# Work order:
Transcribe the records below exactly as written, from the opening line through the line that contains "Theory: Elk 11.2.3".

○ ○ ○ ○

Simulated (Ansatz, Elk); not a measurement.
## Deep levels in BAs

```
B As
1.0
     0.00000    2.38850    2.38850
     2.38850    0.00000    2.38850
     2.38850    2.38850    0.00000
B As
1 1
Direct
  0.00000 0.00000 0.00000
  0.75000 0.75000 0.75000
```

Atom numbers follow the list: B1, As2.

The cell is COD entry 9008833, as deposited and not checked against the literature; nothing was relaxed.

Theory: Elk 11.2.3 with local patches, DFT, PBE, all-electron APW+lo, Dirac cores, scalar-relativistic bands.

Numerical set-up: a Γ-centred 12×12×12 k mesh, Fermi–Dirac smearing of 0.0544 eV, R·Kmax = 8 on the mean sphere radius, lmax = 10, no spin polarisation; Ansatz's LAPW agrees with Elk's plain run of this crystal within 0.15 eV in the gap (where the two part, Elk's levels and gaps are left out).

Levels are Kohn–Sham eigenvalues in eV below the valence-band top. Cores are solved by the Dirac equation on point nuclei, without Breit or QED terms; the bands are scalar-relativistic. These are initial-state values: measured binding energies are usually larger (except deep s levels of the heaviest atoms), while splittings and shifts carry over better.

○ ○ ○ ○

# Exercise output:
Simulated (Ansatz, Elk); not a measurement.
## Deep levels in BAs

```
B As
1.0
     0.00000    2.38850    2.38850
     2.38850    0.00000    2.38850
     2.38850    2.38850    0.00000
B As
1 1
Direct
  0.00000 0.00000 0.00000
  0.75000 0.75000 0.75000
```

Atom numbers follow the list: B1, As2.

The cell is COD entry 9008833, as deposited and not checked against the literature; nothing was relaxed.

Theory: Elk 11.2.3 with local patches, DFT, PBE, all-electron APW+lo, Dirac cores, scalar-relativistic bands.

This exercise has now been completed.